> _ACTIVITY_: Go from the first line below to the one with "or steps) |" and print each line exactly.

> _DATA EXTRACT_:
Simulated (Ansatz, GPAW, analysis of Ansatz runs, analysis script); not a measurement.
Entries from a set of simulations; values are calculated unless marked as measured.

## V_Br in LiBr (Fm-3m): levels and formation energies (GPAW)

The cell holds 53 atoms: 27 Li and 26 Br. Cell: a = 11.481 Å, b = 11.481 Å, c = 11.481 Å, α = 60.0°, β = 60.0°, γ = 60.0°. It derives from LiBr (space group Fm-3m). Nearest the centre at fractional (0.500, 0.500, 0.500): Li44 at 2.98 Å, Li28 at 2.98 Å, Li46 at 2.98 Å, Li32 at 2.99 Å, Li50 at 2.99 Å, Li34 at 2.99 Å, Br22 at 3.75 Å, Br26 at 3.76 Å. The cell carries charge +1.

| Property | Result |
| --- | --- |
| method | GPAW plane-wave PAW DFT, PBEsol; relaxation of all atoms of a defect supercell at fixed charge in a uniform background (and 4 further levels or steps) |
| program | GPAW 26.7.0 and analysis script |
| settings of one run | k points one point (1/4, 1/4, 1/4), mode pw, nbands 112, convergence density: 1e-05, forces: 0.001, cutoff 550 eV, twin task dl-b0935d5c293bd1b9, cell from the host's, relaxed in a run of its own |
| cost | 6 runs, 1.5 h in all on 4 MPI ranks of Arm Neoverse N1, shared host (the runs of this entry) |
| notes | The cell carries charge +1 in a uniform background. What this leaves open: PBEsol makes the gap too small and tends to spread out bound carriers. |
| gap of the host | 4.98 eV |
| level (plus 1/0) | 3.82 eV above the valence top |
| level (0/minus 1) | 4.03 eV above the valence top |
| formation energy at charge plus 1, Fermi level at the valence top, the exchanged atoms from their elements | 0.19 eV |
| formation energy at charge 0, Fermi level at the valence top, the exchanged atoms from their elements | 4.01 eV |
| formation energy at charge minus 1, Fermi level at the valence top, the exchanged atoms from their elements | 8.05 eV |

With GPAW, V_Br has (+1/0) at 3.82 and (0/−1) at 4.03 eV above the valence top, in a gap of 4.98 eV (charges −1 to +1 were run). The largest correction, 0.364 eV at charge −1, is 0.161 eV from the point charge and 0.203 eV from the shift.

> _SOLUTION_:
Simulated (Ansatz, GPAW, analysis of Ansatz runs, analysis script); not a measurement.
Entries from a set of simulations; values are calculated unless marked as measured.

## V_Br in LiBr (Fm-3m): levels and formation energies (GPAW)

The cell holds 53 atoms: 27 Li and 26 Br. Cell: a = 11.481 Å, b = 11.481 Å, c = 11.481 Å, α = 60.0°, β = 60.0°, γ = 60.0°. It derives from LiBr (space group Fm-3m). Nearest the centre at fractional (0.500, 0.500, 0.500): Li44 at 2.98 Å, Li28 at 2.98 Å, Li46 at 2.98 Å, Li32 at 2.99 Å, Li50 at 2.99 Å, Li34 at 2.99 Å, Br22 at 3.75 Å, Br26 at 3.76 Å. The cell carries charge +1.

| Property | Result |
| --- | --- |
| method | GPAW plane-wave PAW DFT, PBEsol; relaxation of all atoms of a defect supercell at fixed charge in a uniform background (and 4 further levels or steps) |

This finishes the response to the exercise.